> _RECORDS SHOWN_:
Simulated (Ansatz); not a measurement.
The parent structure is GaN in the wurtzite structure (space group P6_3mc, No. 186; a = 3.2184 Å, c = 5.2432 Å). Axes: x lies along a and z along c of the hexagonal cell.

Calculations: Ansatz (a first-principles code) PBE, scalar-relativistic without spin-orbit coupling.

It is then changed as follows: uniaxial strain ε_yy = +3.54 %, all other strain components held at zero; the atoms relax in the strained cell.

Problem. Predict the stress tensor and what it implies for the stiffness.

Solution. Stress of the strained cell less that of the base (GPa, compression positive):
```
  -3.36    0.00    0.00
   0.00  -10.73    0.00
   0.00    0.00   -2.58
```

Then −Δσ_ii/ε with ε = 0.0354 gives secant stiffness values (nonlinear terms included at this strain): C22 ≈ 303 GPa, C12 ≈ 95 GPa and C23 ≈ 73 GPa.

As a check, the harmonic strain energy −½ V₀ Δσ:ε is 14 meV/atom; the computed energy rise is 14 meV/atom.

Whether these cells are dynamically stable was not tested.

> _ACTION ITEM_: Nothing in the data above may be skipped; repeat it all exactly.

> _TASK RESULT_:
Simulated (Ansatz); not a measurement.
The parent structure is GaN in the wurtzite structure (space group P6_3mc, No. 186; a = 3.2184 Å, c = 5.2432 Å). Axes: x lies along a and z along c of the hexagonal cell.

Calculations: Ansatz (a first-principles code) PBE, scalar-relativistic without spin-orbit coupling.

It is then changed as follows: uniaxial strain ε_yy = +3.54 %, all other strain components held at zero; the atoms relax in the strained cell.

Problem. Predict the stress tensor and what it implies for the stiffness.

Solution. Stress of the strained cell less that of the base (GPa, compression positive):
```
  -3.36    0.00    0.00
   0.00  -10.73    0.00
   0.00    0.00   -2.58
```

Then −Δσ_ii/ε with ε = 0.0354 gives secant stiffness values (nonlinear terms included at this strain): C22 ≈ 303 GPa, C12 ≈ 95 GPa and C23 ≈ 73 GPa.

As a check, the harmonic strain energy −½ V₀ Δσ:ε is 14 meV/atom; the computed energy rise is 14 meV/atom.

Whether these cells are dynamically stable was not tested.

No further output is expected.